**** Records shown

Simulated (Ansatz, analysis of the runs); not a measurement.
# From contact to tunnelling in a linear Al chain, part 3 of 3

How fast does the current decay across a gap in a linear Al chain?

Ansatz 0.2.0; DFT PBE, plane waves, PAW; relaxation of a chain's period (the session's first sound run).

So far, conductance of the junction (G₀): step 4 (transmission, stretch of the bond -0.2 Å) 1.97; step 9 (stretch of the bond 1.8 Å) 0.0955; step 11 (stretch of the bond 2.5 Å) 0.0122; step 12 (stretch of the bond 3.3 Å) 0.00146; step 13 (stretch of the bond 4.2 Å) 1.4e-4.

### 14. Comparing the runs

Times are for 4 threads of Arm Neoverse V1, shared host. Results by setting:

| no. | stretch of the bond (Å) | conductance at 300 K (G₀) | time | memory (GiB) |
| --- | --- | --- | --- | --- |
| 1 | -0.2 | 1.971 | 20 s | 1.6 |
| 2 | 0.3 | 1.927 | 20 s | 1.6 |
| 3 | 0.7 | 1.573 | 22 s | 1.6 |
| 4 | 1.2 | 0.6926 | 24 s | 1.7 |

********

Work instruction
The line with "Ansatz 0.2.0; DFT" marks the end; reproduce exactly every line from the start of the entries up to it, that line included.

Problem solution
Simulated (Ansatz, analysis of the runs); not a measurement.
# From contact to tunnelling in a linear Al chain, part 3 of 3

How fast does the current decay across a gap in a linear Al chain?

Ansatz 0.2.0; DFT PBE, plane waves, PAW; relaxation of a chain's period (the session's first sound run).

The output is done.